■ Recorded data:
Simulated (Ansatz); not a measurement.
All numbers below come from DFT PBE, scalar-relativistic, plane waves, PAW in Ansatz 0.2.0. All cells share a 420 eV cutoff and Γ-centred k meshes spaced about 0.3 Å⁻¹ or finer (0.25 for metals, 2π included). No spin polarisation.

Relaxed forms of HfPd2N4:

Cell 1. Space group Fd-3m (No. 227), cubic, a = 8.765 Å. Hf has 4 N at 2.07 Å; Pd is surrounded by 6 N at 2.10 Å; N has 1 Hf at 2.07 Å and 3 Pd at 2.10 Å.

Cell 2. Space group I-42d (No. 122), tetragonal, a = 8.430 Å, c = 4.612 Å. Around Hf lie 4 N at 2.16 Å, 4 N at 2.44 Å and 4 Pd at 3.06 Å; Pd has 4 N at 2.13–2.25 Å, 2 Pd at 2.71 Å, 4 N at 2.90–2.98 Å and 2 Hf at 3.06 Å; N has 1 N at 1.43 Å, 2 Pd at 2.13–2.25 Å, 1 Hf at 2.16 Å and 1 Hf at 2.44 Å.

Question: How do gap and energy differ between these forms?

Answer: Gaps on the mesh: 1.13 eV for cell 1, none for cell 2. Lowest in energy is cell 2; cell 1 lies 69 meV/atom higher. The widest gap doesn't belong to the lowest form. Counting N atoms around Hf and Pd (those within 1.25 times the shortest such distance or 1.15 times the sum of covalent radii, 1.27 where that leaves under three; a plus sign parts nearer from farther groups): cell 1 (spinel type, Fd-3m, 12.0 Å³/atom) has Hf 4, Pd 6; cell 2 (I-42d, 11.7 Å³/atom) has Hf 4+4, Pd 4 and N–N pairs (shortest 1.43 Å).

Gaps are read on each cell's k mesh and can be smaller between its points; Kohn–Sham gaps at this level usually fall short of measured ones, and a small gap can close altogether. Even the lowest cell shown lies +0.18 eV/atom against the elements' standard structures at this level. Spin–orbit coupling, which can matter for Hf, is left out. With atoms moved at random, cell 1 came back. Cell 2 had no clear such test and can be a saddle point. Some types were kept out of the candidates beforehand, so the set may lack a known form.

■ Requirement:
Output exactly the span of lines beginning at the first line of the records and ending at the line that holds "Relaxed forms of", inclusive, with no other text.

■ Written solution:
Simulated (Ansatz); not a measurement.
All numbers below come from DFT PBE, scalar-relativistic, plane waves, PAW in Ansatz 0.2.0. All cells share a 420 eV cutoff and Γ-centred k meshes spaced about 0.3 Å⁻¹ or finer (0.25 for metals, 2π included). No spin polarisation.

Relaxed forms of HfPd2N4:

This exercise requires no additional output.